SOURCE DATA ▸
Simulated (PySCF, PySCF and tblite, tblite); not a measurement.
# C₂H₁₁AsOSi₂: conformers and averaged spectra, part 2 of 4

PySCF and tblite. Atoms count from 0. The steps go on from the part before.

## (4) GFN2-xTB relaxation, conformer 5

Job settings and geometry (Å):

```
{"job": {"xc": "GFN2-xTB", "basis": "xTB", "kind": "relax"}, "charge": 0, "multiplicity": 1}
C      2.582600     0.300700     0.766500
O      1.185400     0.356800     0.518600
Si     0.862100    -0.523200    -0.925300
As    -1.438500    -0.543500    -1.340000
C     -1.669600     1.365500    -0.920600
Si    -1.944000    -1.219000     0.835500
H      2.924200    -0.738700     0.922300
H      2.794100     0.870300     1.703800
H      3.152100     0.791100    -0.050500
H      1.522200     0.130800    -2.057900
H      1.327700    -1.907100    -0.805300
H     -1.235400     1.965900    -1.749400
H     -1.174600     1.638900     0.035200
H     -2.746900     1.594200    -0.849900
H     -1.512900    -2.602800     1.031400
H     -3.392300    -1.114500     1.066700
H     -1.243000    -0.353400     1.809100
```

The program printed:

REQUIREMENT ▸
Please output the exact lines of the records above, beginning with the first and stopping after the line that holds "## (4) GFN2-xTB relaxation, conformer 5", and nothing else.

EXERCISE OUTPUT ▸
Simulated (PySCF, PySCF and tblite, tblite); not a measurement.
# C₂H₁₁AsOSi₂: conformers and averaged spectra, part 2 of 4

PySCF and tblite. Atoms count from 0. The steps go on from the part before.

## (4) GFN2-xTB relaxation, conformer 5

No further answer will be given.